########################################

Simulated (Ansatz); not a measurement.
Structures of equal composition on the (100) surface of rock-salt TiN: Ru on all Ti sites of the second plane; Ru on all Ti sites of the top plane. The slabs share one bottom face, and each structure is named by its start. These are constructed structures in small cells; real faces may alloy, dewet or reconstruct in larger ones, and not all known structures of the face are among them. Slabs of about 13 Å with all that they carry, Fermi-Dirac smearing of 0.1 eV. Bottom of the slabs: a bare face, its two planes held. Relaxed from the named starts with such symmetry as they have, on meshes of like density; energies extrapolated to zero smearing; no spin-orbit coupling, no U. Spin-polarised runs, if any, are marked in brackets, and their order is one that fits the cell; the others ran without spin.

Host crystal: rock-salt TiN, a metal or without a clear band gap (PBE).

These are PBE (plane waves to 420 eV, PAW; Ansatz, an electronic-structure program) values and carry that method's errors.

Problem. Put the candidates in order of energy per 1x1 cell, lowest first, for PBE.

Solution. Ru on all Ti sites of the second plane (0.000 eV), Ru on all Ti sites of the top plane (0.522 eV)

########################################

→ TASK ITEM
Write out only the lines from the very start of the entries above to the line that includes "Problem. Put the", both ends included, each one unchanged.

→ WRITTEN RESPONSE
Simulated (Ansatz); not a measurement.
Structures of equal composition on the (100) surface of rock-salt TiN: Ru on all Ti sites of the second plane; Ru on all Ti sites of the top plane. The slabs share one bottom face, and each structure is named by its start. These are constructed structures in small cells; real faces may alloy, dewet or reconstruct in larger ones, and not all known structures of the face are among them. Slabs of about 13 Å with all that they carry, Fermi-Dirac smearing of 0.1 eV. Bottom of the slabs: a bare face, its two planes held. Relaxed from the named starts with such symmetry as they have, on meshes of like density; energies extrapolated to zero smearing; no spin-orbit coupling, no U. Spin-polarised runs, if any, are marked in brackets, and their order is one that fits the cell; the others ran without spin.

Host crystal: rock-salt TiN, a metal or without a clear band gap (PBE).

These are PBE (plane waves to 420 eV, PAW; Ansatz, an electronic-structure program) values and carry that method's errors.

Problem. Put the candidates in order of energy per 1x1 cell, lowest first, for PBE.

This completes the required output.